Repeat nothing but the lines below running from the one containing "mass**: 1.46 mₑ" to the one containing "B, uniaxial stress". Keep both end lines.

Supplied information.
■ ■ ■

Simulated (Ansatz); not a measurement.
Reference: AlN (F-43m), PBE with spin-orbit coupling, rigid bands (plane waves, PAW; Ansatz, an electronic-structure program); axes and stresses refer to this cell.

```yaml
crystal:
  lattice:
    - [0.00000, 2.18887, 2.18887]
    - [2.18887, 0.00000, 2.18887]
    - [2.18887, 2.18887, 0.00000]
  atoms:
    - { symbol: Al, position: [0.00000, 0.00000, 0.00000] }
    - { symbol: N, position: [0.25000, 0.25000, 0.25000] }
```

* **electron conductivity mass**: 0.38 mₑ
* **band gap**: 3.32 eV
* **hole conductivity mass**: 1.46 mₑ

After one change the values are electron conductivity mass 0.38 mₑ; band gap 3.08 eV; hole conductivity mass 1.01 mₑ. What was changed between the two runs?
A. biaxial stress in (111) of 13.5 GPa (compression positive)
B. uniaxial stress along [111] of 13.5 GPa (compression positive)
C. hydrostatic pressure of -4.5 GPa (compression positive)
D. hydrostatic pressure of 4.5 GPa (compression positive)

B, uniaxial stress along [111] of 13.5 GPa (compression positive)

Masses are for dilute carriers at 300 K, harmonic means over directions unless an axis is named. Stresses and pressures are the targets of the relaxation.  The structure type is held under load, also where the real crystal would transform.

■ ■ ■

Response.
* **hole conductivity mass**: 1.46 mₑ

After one change the values are electron conductivity mass 0.38 mₑ; band gap 3.08 eV; hole conductivity mass 1.01 mₑ. What was changed between the two runs?
A. biaxial stress in (111) of 13.5 GPa (compression positive)
B. uniaxial stress along [111] of 13.5 GPa (compression positive)
C. hydrostatic pressure of -4.5 GPa (compression positive)
D. hydrostatic pressure of 4.5 GPa (compression positive)

B, uniaxial stress along [111] of 13.5 GPa (compression positive)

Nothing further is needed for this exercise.